Provided records:
------------------------------------------------------------
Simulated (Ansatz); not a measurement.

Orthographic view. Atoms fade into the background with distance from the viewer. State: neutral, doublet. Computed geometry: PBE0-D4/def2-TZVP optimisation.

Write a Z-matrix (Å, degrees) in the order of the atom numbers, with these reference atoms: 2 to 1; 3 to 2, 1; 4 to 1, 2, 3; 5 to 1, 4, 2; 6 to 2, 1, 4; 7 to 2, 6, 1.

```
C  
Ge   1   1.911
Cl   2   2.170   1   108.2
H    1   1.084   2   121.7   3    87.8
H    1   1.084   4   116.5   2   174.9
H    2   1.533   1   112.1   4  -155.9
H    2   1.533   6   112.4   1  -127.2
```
------------------------------------------------------------

The lines needed are the ones from the first line of the entries through the line that contains "Orthographic view. Atoms", given again without any change.

Simulated (Ansatz); not a measurement.

Orthographic view. Atoms fade into the background with distance from the viewer. State: neutral, doublet. Computed geometry: PBE0-D4/def2-TZVP optimisation.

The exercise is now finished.